- _Assignment_: Below is a set of entries; give all of them again exactly.

━━ Given entries
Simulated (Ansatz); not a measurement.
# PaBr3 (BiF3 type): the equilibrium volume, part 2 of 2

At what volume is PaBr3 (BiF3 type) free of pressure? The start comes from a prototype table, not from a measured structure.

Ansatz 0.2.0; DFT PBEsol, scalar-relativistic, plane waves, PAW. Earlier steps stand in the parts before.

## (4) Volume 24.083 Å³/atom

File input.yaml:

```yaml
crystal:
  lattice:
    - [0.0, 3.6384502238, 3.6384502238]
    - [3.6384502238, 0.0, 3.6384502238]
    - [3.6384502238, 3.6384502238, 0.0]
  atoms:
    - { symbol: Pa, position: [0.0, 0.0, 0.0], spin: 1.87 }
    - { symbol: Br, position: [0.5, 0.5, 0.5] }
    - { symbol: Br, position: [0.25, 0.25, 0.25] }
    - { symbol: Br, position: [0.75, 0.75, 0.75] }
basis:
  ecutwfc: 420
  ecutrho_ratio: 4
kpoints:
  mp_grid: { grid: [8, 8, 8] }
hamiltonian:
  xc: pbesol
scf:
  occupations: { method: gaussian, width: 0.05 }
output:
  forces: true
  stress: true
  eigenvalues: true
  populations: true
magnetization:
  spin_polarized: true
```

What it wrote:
━━━━

- _Your response_:
Simulated (Ansatz); not a measurement.
# PaBr3 (BiF3 type): the equilibrium volume, part 2 of 2

At what volume is PaBr3 (BiF3 type) free of pressure? The start comes from a prototype table, not from a measured structure.

Ansatz 0.2.0; DFT PBEsol, scalar-relativistic, plane waves, PAW. Earlier steps stand in the parts before.

## (4) Volume 24.083 Å³/atom

File input.yaml:

```yaml
crystal:
  lattice:
    - [0.0, 3.6384502238, 3.6384502238]
    - [3.6384502238, 0.0, 3.6384502238]
    - [3.6384502238, 3.6384502238, 0.0]
  atoms:
    - { symbol: Pa, position: [0.0, 0.0, 0.0], spin: 1.87 }
    - { symbol: Br, position: [0.5, 0.5, 0.5] }
    - { symbol: Br, position: [0.25, 0.25, 0.25] }
    - { symbol: Br, position: [0.75, 0.75, 0.75] }
basis:
  ecutwfc: 420
  ecutrho_ratio: 4
kpoints:
  mp_grid: { grid: [8, 8, 8] }
hamiltonian:
  xc: pbesol
scf:
  occupations: { method: gaussian, width: 0.05 }
output:
  forces: true
  stress: true
  eigenvalues: true
  populations: true
magnetization:
  spin_polarized: true
```

What it wrote:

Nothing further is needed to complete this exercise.